===== RECORD EXTRACTS =====

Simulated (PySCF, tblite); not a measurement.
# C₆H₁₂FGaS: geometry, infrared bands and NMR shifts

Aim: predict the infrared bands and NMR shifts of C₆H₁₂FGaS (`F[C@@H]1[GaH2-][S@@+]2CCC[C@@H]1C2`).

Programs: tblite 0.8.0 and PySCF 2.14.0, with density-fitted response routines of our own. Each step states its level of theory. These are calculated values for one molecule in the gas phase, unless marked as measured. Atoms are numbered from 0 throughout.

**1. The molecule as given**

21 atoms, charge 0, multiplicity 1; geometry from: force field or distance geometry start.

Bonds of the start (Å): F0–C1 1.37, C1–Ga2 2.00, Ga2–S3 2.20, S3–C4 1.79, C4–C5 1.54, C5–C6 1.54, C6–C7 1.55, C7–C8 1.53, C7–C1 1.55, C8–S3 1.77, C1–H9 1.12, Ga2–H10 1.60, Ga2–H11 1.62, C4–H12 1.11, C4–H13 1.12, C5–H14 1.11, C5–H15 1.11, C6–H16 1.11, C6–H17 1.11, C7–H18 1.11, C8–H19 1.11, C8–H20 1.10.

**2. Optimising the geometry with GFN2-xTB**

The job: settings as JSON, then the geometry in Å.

=====

# WORK ORDER
All records are to be retyped exactly. None may be omitted.

# ANSWER SECTION
Simulated (PySCF, tblite); not a measurement.
# C₆H₁₂FGaS: geometry, infrared bands and NMR shifts

Aim: predict the infrared bands and NMR shifts of C₆H₁₂FGaS (`F[C@@H]1[GaH2-][S@@+]2CCC[C@@H]1C2`).

Programs: tblite 0.8.0 and PySCF 2.14.0, with density-fitted response routines of our own. Each step states its level of theory. These are calculated values for one molecule in the gas phase, unless marked as measured. Atoms are numbered from 0 throughout.

**1. The molecule as given**

21 atoms, charge 0, multiplicity 1; geometry from: force field or distance geometry start.

Bonds of the start (Å): F0–C1 1.37, C1–Ga2 2.00, Ga2–S3 2.20, S3–C4 1.79, C4–C5 1.54, C5–C6 1.54, C6–C7 1.55, C7–C8 1.53, C7–C1 1.55, C8–S3 1.77, C1–H9 1.12, Ga2–H10 1.60, Ga2–H11 1.62, C4–H12 1.11, C4–H13 1.12, C5–H14 1.11, C5–H15 1.11, C6–H16 1.11, C6–H17 1.11, C7–H18 1.11, C8–H19 1.11, C8–H20 1.10.

**2. Optimising the geometry with GFN2-xTB**

The job: settings as JSON, then the geometry in Å.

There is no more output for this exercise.